• _WORK REQUEST_
The lines from the top of the listing through the one containing "mesh | 6 × 6 × 6 |" are to be retyped exactly, with no other lines.

• _SUPPLIED DATA_
※
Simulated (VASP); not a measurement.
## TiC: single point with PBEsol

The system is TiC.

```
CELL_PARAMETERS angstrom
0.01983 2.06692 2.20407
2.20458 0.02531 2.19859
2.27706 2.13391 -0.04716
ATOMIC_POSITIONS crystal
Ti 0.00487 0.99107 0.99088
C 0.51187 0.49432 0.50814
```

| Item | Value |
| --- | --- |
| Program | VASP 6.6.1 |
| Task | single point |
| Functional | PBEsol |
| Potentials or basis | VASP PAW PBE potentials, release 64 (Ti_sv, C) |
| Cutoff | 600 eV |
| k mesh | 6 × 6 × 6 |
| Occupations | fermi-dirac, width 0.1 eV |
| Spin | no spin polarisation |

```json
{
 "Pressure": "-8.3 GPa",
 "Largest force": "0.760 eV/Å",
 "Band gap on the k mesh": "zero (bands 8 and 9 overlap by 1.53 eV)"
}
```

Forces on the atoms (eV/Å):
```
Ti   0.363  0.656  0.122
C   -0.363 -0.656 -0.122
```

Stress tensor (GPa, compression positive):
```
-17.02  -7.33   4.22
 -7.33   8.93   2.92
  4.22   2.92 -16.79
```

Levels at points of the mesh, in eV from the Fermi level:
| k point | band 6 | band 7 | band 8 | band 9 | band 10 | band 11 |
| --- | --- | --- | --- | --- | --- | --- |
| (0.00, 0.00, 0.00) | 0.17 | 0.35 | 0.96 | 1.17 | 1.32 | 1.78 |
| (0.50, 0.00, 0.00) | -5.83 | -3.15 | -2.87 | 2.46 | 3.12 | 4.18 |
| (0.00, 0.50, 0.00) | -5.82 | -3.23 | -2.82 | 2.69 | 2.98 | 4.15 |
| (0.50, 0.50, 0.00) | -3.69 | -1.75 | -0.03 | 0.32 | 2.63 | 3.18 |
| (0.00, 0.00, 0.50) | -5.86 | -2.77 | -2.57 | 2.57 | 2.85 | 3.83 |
※

• _ANSWER SECTION_
Simulated (VASP); not a measurement.
## TiC: single point with PBEsol

The system is TiC.

```
CELL_PARAMETERS angstrom
0.01983 2.06692 2.20407
2.20458 0.02531 2.19859
2.27706 2.13391 -0.04716
ATOMIC_POSITIONS crystal
Ti 0.00487 0.99107 0.99088
C 0.51187 0.49432 0.50814
```

| Item | Value |
| --- | --- |
| Program | VASP 6.6.1 |
| Task | single point |
| Functional | PBEsol |
| Potentials or basis | VASP PAW PBE potentials, release 64 (Ti_sv, C) |
| Cutoff | 600 eV |
| k mesh | 6 × 6 × 6 |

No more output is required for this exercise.